EXTRACTED DATA.
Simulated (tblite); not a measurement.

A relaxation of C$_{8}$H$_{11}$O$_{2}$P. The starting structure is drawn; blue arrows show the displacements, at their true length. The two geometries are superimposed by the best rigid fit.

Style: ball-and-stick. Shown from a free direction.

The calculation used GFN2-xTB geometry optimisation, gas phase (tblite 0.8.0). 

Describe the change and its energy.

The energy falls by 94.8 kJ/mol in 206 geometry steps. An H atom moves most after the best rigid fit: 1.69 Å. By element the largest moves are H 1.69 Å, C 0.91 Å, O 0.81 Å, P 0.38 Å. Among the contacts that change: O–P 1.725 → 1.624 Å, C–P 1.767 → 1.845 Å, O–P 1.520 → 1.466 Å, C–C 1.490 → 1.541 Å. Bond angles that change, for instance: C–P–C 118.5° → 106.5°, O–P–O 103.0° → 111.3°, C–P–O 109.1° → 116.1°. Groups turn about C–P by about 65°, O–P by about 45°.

BRIEF. Reproduce all of the records exactly.

WORKED SOLUTION.
Simulated (tblite); not a measurement.

A relaxation of C$_{8}$H$_{11}$O$_{2}$P. The starting structure is drawn; blue arrows show the displacements, at their true length. The two geometries are superimposed by the best rigid fit.

Style: ball-and-stick. Shown from a free direction.

The calculation used GFN2-xTB geometry optimisation, gas phase (tblite 0.8.0). 

Describe the change and its energy.

The energy falls by 94.8 kJ/mol in 206 geometry steps. An H atom moves most after the best rigid fit: 1.69 Å. By element the largest moves are H 1.69 Å, C 0.91 Å, O 0.81 Å, P 0.38 Å. Among the contacts that change: O–P 1.725 → 1.624 Å, C–P 1.767 → 1.845 Å, O–P 1.520 → 1.466 Å, C–C 1.490 → 1.541 Å. Bond angles that change, for instance: C–P–C 118.5° → 106.5°, O–P–O 103.0° → 111.3°, C–P–O 109.1° → 116.1°. Groups turn about C–P by about 65°, O–P by about 45°.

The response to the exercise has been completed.